**** Information given ****
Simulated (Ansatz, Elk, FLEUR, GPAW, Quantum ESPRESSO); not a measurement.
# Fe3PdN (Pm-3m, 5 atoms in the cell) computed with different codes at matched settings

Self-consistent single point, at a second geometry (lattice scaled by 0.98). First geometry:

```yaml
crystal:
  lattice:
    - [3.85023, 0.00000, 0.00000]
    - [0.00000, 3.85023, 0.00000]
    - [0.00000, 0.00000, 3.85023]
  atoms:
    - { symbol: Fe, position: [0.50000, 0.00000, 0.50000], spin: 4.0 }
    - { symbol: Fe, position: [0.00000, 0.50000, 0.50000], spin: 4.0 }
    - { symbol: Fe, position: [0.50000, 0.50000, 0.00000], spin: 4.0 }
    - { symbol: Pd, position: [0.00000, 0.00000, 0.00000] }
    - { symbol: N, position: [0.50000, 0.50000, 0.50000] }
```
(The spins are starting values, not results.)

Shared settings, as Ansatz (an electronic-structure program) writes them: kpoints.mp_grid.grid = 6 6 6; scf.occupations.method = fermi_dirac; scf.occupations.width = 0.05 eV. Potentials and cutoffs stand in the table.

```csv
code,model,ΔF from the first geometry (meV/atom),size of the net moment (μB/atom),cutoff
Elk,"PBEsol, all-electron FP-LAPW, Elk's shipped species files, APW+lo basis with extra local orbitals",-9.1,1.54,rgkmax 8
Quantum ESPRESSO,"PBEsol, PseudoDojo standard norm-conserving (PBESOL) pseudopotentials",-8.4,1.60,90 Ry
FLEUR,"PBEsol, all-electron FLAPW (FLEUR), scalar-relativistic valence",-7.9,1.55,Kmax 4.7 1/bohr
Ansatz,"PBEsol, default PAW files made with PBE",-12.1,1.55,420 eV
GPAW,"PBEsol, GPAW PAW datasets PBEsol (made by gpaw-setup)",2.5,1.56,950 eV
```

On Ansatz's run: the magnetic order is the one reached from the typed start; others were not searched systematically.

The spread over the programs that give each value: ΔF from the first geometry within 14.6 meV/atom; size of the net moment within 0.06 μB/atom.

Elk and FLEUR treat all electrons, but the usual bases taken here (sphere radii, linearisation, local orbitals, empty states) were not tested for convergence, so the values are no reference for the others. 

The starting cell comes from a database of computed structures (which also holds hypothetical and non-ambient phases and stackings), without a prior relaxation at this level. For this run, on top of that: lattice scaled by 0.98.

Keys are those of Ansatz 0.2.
****

• _Work request_: In the records above, the line with "Elk and FLEUR" marks the start and the line with "The starting cell" marks the end; copy that stretch exactly, both lines included, and nothing else.

• _Answer space_:
Elk and FLEUR treat all electrons, but the usual bases taken here (sphere radii, linearisation, local orbitals, empty states) were not tested for convergence, so the values are no reference for the others. 

The starting cell comes from a database of computed structures (which also holds hypothetical and non-ambient phases and stackings), without a prior relaxation at this level. For this run, on top of that: lattice scaled by 0.98.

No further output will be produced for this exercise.